%%
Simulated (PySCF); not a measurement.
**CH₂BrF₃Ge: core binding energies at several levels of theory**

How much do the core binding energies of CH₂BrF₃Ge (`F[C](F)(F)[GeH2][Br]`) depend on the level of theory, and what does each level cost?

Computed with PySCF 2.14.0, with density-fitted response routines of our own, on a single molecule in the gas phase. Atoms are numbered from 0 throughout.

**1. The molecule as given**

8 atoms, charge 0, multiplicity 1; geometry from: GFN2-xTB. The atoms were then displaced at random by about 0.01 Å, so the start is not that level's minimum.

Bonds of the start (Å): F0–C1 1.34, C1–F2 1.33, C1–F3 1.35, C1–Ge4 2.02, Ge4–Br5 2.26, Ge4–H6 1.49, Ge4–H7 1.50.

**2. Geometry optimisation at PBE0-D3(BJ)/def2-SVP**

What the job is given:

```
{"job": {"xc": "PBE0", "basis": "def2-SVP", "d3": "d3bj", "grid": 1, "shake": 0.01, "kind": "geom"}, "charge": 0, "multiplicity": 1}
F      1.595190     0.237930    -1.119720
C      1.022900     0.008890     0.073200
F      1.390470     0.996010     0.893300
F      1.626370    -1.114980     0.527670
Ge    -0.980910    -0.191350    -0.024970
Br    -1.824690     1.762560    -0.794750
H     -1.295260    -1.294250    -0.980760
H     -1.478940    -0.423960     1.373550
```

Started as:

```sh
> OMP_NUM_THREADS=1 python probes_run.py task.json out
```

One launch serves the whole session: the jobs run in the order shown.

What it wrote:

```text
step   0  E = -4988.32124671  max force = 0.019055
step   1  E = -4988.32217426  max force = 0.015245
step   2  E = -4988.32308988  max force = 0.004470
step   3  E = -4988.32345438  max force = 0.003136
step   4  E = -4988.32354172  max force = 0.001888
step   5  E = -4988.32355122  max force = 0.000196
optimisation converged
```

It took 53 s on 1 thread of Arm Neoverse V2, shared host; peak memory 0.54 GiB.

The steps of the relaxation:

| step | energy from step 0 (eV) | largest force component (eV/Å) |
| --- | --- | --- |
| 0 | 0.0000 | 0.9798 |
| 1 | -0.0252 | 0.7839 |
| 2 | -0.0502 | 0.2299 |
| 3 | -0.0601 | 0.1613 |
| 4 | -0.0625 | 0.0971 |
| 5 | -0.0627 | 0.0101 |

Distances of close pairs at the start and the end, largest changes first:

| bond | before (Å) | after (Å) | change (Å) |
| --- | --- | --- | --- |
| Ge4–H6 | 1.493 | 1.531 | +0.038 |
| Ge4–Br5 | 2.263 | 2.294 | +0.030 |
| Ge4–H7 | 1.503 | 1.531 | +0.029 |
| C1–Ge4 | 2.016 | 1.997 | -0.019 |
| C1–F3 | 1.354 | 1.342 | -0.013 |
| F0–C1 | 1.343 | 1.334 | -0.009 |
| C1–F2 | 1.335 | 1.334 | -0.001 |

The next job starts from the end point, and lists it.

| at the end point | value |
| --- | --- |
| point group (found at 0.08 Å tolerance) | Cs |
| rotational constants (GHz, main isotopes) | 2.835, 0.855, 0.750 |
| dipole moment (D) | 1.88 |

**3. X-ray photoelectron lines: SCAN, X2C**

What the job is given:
%%

▶ Task item: Lines from the top of the entries through the line with "1.531 | +0.038 |" are to be transcribed exactly, and nothing more.

▶ Solution:
Simulated (PySCF); not a measurement.
**CH₂BrF₃Ge: core binding energies at several levels of theory**

How much do the core binding energies of CH₂BrF₃Ge (`F[C](F)(F)[GeH2][Br]`) depend on the level of theory, and what does each level cost?

Computed with PySCF 2.14.0, with density-fitted response routines of our own, on a single molecule in the gas phase. Atoms are numbered from 0 throughout.

**1. The molecule as given**

8 atoms, charge 0, multiplicity 1; geometry from: GFN2-xTB. The atoms were then displaced at random by about 0.01 Å, so the start is not that level's minimum.

Bonds of the start (Å): F0–C1 1.34, C1–F2 1.33, C1–F3 1.35, C1–Ge4 2.02, Ge4–Br5 2.26, Ge4–H6 1.49, Ge4–H7 1.50.

**2. Geometry optimisation at PBE0-D3(BJ)/def2-SVP**

What the job is given:

```
{"job": {"xc": "PBE0", "basis": "def2-SVP", "d3": "d3bj", "grid": 1, "shake": 0.01, "kind": "geom"}, "charge": 0, "multiplicity": 1}
F      1.595190     0.237930    -1.119720
C      1.022900     0.008890     0.073200
F      1.390470     0.996010     0.893300
F      1.626370    -1.114980     0.527670
Ge    -0.980910    -0.191350    -0.024970
Br    -1.824690     1.762560    -0.794750
H     -1.295260    -1.294250    -0.980760
H     -1.478940    -0.423960     1.373550
```

Started as:

```sh
> OMP_NUM_THREADS=1 python probes_run.py task.json out
```

One launch serves the whole session: the jobs run in the order shown.

What it wrote:

```text
step   0  E = -4988.32124671  max force = 0.019055
step   1  E = -4988.32217426  max force = 0.015245
step   2  E = -4988.32308988  max force = 0.004470
step   3  E = -4988.32345438  max force = 0.003136
step   4  E = -4988.32354172  max force = 0.001888
step   5  E = -4988.32355122  max force = 0.000196
optimisation converged
```

It took 53 s on 1 thread of Arm Neoverse V2, shared host; peak memory 0.54 GiB.

The steps of the relaxation:

| step | energy from step 0 (eV) | largest force component (eV/Å) |
| --- | --- | --- |
| 0 | 0.0000 | 0.9798 |
| 1 | -0.0252 | 0.7839 |
| 2 | -0.0502 | 0.2299 |
| 3 | -0.0601 | 0.1613 |
| 4 | -0.0625 | 0.0971 |
| 5 | -0.0627 | 0.0101 |

Distances of close pairs at the start and the end, largest changes first:

| bond | before (Å) | after (Å) | change (Å) |
| --- | --- | --- | --- |
| Ge4–H6 | 1.493 | 1.531 | +0.038 |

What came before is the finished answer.